*DATASET EXCERPTS*
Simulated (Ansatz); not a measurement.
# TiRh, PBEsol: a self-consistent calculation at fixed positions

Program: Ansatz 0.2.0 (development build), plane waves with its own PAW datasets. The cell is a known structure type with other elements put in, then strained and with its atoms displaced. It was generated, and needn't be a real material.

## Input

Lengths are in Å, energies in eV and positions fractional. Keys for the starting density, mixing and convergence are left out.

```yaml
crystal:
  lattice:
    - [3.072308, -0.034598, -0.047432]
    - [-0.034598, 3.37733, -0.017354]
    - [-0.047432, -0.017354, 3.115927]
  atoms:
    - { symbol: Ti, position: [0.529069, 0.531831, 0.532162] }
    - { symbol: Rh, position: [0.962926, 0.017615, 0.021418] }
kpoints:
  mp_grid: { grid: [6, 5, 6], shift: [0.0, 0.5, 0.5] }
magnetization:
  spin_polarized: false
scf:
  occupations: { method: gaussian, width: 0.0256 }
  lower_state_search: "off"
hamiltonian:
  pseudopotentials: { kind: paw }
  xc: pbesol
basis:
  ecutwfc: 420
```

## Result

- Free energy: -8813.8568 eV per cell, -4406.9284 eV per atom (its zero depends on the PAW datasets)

*ASSIGNMENT*
Every record above needs to be repeated word for word.

*EXPECTED ANSWER*
Simulated (Ansatz); not a measurement.
# TiRh, PBEsol: a self-consistent calculation at fixed positions

Program: Ansatz 0.2.0 (development build), plane waves with its own PAW datasets. The cell is a known structure type with other elements put in, then strained and with its atoms displaced. It was generated, and needn't be a real material.

## Input

Lengths are in Å, energies in eV and positions fractional. Keys for the starting density, mixing and convergence are left out.

```yaml
crystal:
  lattice:
    - [3.072308, -0.034598, -0.047432]
    - [-0.034598, 3.37733, -0.017354]
    - [-0.047432, -0.017354, 3.115927]
  atoms:
    - { symbol: Ti, position: [0.529069, 0.531831, 0.532162] }
    - { symbol: Rh, position: [0.962926, 0.017615, 0.021418] }
kpoints:
  mp_grid: { grid: [6, 5, 6], shift: [0.0, 0.5, 0.5] }
magnetization:
  spin_polarized: false
scf:
  occupations: { method: gaussian, width: 0.0256 }
  lower_state_search: "off"
hamiltonian:
  pseudopotentials: { kind: paw }
  xc: pbesol
basis:
  ecutwfc: 420
```

## Result

- Free energy: -8813.8568 eV per cell, -4406.9284 eV per atom (its zero depends on the PAW datasets)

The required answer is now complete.